REQUIREMENT:
For this exercise, restate the data below with no change at all.

DATA EXCERPTS:
Content starts
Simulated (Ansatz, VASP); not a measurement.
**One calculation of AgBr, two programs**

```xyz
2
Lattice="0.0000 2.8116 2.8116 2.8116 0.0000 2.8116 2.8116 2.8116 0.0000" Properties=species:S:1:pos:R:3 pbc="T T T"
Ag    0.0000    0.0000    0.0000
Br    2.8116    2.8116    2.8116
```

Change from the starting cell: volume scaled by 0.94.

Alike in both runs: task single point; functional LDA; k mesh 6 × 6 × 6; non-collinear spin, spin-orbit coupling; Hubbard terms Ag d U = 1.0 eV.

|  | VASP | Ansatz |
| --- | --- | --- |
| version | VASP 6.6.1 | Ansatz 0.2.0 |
Content ends

RESULT:
Simulated (Ansatz, VASP); not a measurement.
**One calculation of AgBr, two programs**

```xyz
2
Lattice="0.0000 2.8116 2.8116 2.8116 0.0000 2.8116 2.8116 2.8116 0.0000" Properties=species:S:1:pos:R:3 pbc="T T T"
Ag    0.0000    0.0000    0.0000
Br    2.8116    2.8116    2.8116
```

Change from the starting cell: volume scaled by 0.94.

Alike in both runs: task single point; functional LDA; k mesh 6 × 6 × 6; non-collinear spin, spin-orbit coupling; Hubbard terms Ag d U = 1.0 eV.

|  | VASP | Ansatz |
| --- | --- | --- |
| version | VASP 6.6.1 | Ansatz 0.2.0 |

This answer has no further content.